→ **Work item**:
What you return should be the lines from the first line of the records below through the line holding "## (1) The starting structure", unchanged.

━━━ Recorded data
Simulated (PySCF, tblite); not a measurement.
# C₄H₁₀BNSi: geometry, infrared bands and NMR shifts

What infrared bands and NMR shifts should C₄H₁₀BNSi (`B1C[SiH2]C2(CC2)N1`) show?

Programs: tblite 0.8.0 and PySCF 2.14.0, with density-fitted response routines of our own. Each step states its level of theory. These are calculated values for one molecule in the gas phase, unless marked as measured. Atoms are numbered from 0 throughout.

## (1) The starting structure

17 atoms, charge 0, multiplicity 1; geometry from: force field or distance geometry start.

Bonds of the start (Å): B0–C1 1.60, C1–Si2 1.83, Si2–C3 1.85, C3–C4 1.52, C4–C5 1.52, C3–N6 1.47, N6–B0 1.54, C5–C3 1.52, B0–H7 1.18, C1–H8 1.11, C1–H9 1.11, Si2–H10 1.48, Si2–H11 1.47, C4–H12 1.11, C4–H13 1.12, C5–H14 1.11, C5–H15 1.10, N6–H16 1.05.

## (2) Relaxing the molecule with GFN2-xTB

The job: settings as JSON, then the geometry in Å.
━━━━━━

→ **Answer space**:
Simulated (PySCF, tblite); not a measurement.
# C₄H₁₀BNSi: geometry, infrared bands and NMR shifts

What infrared bands and NMR shifts should C₄H₁₀BNSi (`B1C[SiH2]C2(CC2)N1`) show?

Programs: tblite 0.8.0 and PySCF 2.14.0, with density-fitted response routines of our own. Each step states its level of theory. These are calculated values for one molecule in the gas phase, unless marked as measured. Atoms are numbered from 0 throughout.

## (1) The starting structure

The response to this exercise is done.